Data for review:
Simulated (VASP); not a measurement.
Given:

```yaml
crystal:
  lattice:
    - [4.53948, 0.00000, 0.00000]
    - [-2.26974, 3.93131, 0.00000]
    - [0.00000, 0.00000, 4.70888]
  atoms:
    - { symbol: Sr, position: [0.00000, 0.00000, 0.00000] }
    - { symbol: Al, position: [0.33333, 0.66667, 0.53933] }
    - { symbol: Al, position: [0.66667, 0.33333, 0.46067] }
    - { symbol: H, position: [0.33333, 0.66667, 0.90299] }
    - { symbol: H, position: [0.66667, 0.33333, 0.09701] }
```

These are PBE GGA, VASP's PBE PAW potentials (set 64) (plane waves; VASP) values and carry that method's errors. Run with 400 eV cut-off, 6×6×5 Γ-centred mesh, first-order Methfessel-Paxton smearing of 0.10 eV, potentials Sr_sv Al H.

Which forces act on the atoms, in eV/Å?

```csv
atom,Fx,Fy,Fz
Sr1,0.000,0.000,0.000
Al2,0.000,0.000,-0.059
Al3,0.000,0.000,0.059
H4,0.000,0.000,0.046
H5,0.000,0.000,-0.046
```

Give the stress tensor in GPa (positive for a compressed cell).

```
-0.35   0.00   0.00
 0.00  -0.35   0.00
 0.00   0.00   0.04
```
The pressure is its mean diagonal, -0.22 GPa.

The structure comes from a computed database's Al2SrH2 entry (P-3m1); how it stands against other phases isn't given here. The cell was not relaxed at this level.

Exercise: Restate the entries. Match them exactly.

Answer section:
Simulated (VASP); not a measurement.
Given:

```yaml
crystal:
  lattice:
    - [4.53948, 0.00000, 0.00000]
    - [-2.26974, 3.93131, 0.00000]
    - [0.00000, 0.00000, 4.70888]
  atoms:
    - { symbol: Sr, position: [0.00000, 0.00000, 0.00000] }
    - { symbol: Al, position: [0.33333, 0.66667, 0.53933] }
    - { symbol: Al, position: [0.66667, 0.33333, 0.46067] }
    - { symbol: H, position: [0.33333, 0.66667, 0.90299] }
    - { symbol: H, position: [0.66667, 0.33333, 0.09701] }
```

These are PBE GGA, VASP's PBE PAW potentials (set 64) (plane waves; VASP) values and carry that method's errors. Run with 400 eV cut-off, 6×6×5 Γ-centred mesh, first-order Methfessel-Paxton smearing of 0.10 eV, potentials Sr_sv Al H.

Which forces act on the atoms, in eV/Å?

```csv
atom,Fx,Fy,Fz
Sr1,0.000,0.000,0.000
Al2,0.000,0.000,-0.059
Al3,0.000,0.000,0.059
H4,0.000,0.000,0.046
H5,0.000,0.000,-0.046
```

Give the stress tensor in GPa (positive for a compressed cell).

```
-0.35   0.00   0.00
 0.00  -0.35   0.00
 0.00   0.00   0.04
```
The pressure is its mean diagonal, -0.22 GPa.

The structure comes from a computed database's Al2SrH2 entry (P-3m1); how it stands against other phases isn't given here. The cell was not relaxed at this level.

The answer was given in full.